◆ WORK TASK
Reproduce exactly the lines that run from the start of the records below to the line with "band run: C2H10Si**", inclusive.

◆ PROVIDED INFORMATION
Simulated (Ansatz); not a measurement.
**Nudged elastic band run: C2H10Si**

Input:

◆ WRITTEN ANSWER
Simulated (Ansatz); not a measurement.
**Nudged elastic band run: C2H10Si**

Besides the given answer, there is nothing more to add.